▶ **Supplied records**
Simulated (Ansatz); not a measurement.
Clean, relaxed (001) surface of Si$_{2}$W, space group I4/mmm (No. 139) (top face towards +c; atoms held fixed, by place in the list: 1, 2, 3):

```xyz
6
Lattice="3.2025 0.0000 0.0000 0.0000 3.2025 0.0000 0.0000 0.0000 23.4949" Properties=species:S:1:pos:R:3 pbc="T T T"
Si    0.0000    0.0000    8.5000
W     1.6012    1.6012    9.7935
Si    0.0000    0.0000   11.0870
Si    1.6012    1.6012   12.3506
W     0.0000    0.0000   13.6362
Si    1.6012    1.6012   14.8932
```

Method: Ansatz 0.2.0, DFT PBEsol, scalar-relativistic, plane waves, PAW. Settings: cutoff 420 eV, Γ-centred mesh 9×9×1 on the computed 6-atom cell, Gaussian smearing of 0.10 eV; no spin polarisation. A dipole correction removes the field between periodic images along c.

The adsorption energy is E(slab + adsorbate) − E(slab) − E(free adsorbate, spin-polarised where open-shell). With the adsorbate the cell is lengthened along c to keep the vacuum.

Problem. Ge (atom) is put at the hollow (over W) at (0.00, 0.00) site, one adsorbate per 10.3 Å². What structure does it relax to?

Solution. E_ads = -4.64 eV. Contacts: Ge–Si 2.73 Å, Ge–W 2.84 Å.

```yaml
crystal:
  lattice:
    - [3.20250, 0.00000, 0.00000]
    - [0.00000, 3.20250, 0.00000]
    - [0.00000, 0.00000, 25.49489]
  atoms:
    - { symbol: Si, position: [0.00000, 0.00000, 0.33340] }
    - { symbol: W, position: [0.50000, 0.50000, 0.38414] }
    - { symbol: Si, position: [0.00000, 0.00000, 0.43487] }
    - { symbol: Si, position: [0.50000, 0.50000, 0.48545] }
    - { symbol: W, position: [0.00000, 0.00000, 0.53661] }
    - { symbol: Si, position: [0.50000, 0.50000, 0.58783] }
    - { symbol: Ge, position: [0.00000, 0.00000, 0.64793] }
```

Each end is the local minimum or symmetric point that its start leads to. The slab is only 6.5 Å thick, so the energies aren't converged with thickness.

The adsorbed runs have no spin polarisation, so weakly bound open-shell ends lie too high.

▶ **Work request**
Using the entries shown above, reproduce verbatim the lines from the line bearing "Problem. Ge (atom)" to the line bearing "Each end is", inclusive.

▶ **Your response**
Problem. Ge (atom) is put at the hollow (over W) at (0.00, 0.00) site, one adsorbate per 10.3 Å². What structure does it relax to?

Solution. E_ads = -4.64 eV. Contacts: Ge–Si 2.73 Å, Ge–W 2.84 Å.

```yaml
crystal:
  lattice:
    - [3.20250, 0.00000, 0.00000]
    - [0.00000, 3.20250, 0.00000]
    - [0.00000, 0.00000, 25.49489]
  atoms:
    - { symbol: Si, position: [0.00000, 0.00000, 0.33340] }
    - { symbol: W, position: [0.50000, 0.50000, 0.38414] }
    - { symbol: Si, position: [0.00000, 0.00000, 0.43487] }
    - { symbol: Si, position: [0.50000, 0.50000, 0.48545] }
    - { symbol: W, position: [0.00000, 0.00000, 0.53661] }
    - { symbol: Si, position: [0.50000, 0.50000, 0.58783] }
    - { symbol: Ge, position: [0.00000, 0.00000, 0.64793] }
```

Each end is the local minimum or symmetric point that its start leads to. The slab is only 6.5 Å thick, so the energies aren't converged with thickness.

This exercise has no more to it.